The answer should be every line below, retyped exactly.

■ DATA SUPPLIED ■

◇ ◇ ◇ ◇ ◇ ◇ ◇

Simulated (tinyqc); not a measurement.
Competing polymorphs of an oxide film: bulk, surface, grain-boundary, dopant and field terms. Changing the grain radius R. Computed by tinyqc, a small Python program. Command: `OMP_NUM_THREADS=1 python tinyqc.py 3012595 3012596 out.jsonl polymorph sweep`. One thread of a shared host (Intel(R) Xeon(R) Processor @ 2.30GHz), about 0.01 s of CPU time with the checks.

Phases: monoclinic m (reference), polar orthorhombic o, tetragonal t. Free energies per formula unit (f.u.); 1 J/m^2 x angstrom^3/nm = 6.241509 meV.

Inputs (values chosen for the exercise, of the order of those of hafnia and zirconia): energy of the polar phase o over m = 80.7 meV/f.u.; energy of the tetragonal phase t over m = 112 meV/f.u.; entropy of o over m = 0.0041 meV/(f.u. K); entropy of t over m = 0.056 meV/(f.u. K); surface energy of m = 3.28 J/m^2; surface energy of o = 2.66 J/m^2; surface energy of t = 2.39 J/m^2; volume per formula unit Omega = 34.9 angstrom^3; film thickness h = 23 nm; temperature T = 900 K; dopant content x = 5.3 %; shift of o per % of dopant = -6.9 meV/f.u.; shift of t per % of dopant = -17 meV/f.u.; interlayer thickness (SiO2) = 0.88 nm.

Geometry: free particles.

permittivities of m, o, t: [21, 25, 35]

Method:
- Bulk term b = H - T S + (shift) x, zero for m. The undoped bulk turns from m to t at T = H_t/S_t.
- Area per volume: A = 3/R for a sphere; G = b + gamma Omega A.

◇ ◇ ◇ ◇ ◇ ◇ ◇

■ EXERCISE OUTPUT ■
Simulated (tinyqc); not a measurement.
Competing polymorphs of an oxide film: bulk, surface, grain-boundary, dopant and field terms. Changing the grain radius R. Computed by tinyqc, a small Python program. Command: `OMP_NUM_THREADS=1 python tinyqc.py 3012595 3012596 out.jsonl polymorph sweep`. One thread of a shared host (Intel(R) Xeon(R) Processor @ 2.30GHz), about 0.01 s of CPU time with the checks.

Phases: monoclinic m (reference), polar orthorhombic o, tetragonal t. Free energies per formula unit (f.u.); 1 J/m^2 x angstrom^3/nm = 6.241509 meV.

Inputs (values chosen for the exercise, of the order of those of hafnia and zirconia): energy of the polar phase o over m = 80.7 meV/f.u.; energy of the tetragonal phase t over m = 112 meV/f.u.; entropy of o over m = 0.0041 meV/(f.u. K); entropy of t over m = 0.056 meV/(f.u. K); surface energy of m = 3.28 J/m^2; surface energy of o = 2.66 J/m^2; surface energy of t = 2.39 J/m^2; volume per formula unit Omega = 34.9 angstrom^3; film thickness h = 23 nm; temperature T = 900 K; dopant content x = 5.3 %; shift of o per % of dopant = -6.9 meV/f.u.; shift of t per % of dopant = -17 meV/f.u.; interlayer thickness (SiO2) = 0.88 nm.

Geometry: free particles.

permittivities of m, o, t: [21, 25, 35]

Method:
- Bulk term b = H - T S + (shift) x, zero for m. The undoped bulk turns from m to t at T = H_t/S_t.
- Area per volume: A = 3/R for a sphere; G = b + gamma Omega A.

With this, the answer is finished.